§

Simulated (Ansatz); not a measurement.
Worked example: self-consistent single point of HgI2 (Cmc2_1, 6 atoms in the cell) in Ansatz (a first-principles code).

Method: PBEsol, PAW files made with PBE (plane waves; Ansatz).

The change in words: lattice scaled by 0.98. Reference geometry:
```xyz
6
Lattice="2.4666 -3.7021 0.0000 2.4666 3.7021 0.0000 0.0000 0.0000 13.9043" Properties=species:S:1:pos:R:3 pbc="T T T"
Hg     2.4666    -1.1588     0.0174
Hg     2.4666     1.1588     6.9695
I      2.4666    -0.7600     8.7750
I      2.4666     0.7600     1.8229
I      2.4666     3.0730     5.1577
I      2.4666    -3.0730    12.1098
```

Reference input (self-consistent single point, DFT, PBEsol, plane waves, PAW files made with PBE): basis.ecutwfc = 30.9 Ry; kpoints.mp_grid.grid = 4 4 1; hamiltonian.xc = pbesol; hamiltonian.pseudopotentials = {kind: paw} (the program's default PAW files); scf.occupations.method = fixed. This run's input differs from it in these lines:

§

### Action item
Each line in the listing above from the one containing "Worked example: self-consistent" through the one containing "The change in" should be repeated exactly, and no other line.

### Task output
Worked example: self-consistent single point of HgI2 (Cmc2_1, 6 atoms in the cell) in Ansatz (a first-principles code).

Method: PBEsol, PAW files made with PBE (plane waves; Ansatz).

The change in words: lattice scaled by 0.98. Reference geometry:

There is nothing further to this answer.